** Work task **
Up to and including the line with "A: Ni(OH)2 -0.92;", reproduce the listing below exactly, beginning at its first line.

** Data extract **
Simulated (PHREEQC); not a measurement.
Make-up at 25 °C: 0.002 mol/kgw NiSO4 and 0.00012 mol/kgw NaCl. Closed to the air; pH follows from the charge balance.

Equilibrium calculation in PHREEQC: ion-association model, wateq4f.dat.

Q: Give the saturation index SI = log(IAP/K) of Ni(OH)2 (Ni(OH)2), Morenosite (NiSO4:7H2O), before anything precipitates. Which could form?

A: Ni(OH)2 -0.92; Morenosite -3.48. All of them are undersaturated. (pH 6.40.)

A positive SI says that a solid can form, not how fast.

** Reply **
Simulated (PHREEQC); not a measurement.
Make-up at 25 °C: 0.002 mol/kgw NiSO4 and 0.00012 mol/kgw NaCl. Closed to the air; pH follows from the charge balance.

Equilibrium calculation in PHREEQC: ion-association model, wateq4f.dat.

Q: Give the saturation index SI = log(IAP/K) of Ni(OH)2 (Ni(OH)2), Morenosite (NiSO4:7H2O), before anything precipitates. Which could form?

A: Ni(OH)2 -0.92; Morenosite -3.48. All of them are undersaturated. (pH 6.40.)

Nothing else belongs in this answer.